Action item:
Each line of the listing is to be retyped exactly as given.

- - - - - - -

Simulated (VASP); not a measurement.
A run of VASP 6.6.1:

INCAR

- - - - - - -

Expected answer:
Simulated (VASP); not a measurement.
A run of VASP 6.6.1:

INCAR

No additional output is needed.